▸ **Work item**
Can you give all the records again without altering a single character?

▸ **Supplied records**
:::

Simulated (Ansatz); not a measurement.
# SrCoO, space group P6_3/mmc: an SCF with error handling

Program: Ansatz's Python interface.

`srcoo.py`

:::

▸ **Solution**
Simulated (Ansatz); not a measurement.
# SrCoO, space group P6_3/mmc: an SCF with error handling

Program: Ansatz's Python interface.

`srcoo.py`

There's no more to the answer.